== AVAILABLE DATA ==

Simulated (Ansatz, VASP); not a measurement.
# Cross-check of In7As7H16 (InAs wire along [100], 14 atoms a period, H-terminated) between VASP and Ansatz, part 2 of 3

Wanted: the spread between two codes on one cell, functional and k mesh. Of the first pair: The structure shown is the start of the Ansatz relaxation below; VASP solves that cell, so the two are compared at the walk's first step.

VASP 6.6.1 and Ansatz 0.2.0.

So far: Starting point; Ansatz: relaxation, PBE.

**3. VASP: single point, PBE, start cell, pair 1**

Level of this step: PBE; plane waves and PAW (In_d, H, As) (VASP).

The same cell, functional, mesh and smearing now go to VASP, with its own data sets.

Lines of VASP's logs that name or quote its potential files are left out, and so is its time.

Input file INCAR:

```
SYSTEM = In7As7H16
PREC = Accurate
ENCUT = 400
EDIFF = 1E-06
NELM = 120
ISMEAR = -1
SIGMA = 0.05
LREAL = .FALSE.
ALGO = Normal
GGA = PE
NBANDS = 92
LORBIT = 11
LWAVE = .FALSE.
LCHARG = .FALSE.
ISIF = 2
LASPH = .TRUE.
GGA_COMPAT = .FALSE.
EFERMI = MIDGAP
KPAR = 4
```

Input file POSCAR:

===

__WORK INSTRUCTION__.
Only the lines from the first line of the records through the one containing "cell, pair 1**" should be reproduced, exactly, with both of them included.

__EXERCISE RESPONSE__.
Simulated (Ansatz, VASP); not a measurement.
# Cross-check of In7As7H16 (InAs wire along [100], 14 atoms a period, H-terminated) between VASP and Ansatz, part 2 of 3

Wanted: the spread between two codes on one cell, functional and k mesh. Of the first pair: The structure shown is the start of the Ansatz relaxation below; VASP solves that cell, so the two are compared at the walk's first step.

VASP 6.6.1 and Ansatz 0.2.0.

So far: Starting point; Ansatz: relaxation, PBE.

**3. VASP: single point, PBE, start cell, pair 1**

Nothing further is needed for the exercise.